- [WORK ORDER] Transcribe only the lines between the first line of the records and the line containing "Potentials: the later", inclusive, exactly as written.

━━━━━ MATERIAL PROVIDED
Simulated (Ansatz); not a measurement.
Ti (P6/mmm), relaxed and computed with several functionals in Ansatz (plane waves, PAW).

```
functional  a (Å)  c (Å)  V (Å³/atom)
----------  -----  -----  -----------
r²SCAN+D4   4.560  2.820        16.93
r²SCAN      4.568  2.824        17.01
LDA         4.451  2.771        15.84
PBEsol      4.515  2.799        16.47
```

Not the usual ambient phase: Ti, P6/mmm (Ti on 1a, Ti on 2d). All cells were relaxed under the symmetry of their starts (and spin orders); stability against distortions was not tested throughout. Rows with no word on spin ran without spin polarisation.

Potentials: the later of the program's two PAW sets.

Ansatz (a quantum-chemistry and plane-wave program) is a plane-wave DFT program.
━━━━━━━━━━

- [RESPONSE]
Simulated (Ansatz); not a measurement.
Ti (P6/mmm), relaxed and computed with several functionals in Ansatz (plane waves, PAW).

```
functional  a (Å)  c (Å)  V (Å³/atom)
----------  -----  -----  -----------
r²SCAN+D4   4.560  2.820        16.93
r²SCAN      4.568  2.824        17.01
LDA         4.451  2.771        15.84
PBEsol      4.515  2.799        16.47
```

Not the usual ambient phase: Ti, P6/mmm (Ti on 1a, Ti on 2d). All cells were relaxed under the symmetry of their starts (and spin orders); stability against distortions was not tested throughout. Rows with no word on spin ran without spin polarisation.

Potentials: the later of the program's two PAW sets.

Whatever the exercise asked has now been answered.